**REQUIREMENT**
Repeat exactly what appears from the opening line of the listing to the line with "Computed with DFT", inclusive.

● ● ● ●

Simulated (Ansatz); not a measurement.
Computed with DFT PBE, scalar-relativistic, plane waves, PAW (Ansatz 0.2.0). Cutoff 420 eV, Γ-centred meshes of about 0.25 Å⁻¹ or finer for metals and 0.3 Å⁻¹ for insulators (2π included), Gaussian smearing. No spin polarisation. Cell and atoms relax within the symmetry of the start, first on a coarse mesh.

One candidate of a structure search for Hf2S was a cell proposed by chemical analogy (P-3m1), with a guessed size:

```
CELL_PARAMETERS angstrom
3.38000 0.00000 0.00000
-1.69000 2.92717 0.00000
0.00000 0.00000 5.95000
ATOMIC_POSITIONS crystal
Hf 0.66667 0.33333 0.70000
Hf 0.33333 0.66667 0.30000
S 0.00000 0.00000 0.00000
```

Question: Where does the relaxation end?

● ● ● ●

**RESULT**
Simulated (Ansatz); not a measurement.
Computed with DFT PBE, scalar-relativistic, plane waves, PAW (Ansatz 0.2.0). Cutoff 420 eV, Γ-centred meshes of about 0.25 Å⁻¹ or finer for metals and 0.3 Å⁻¹ for insulators (2π included), Gaussian smearing. No spin polarisation. Cell and atoms relax within the symmetry of the start, first on a coarse mesh.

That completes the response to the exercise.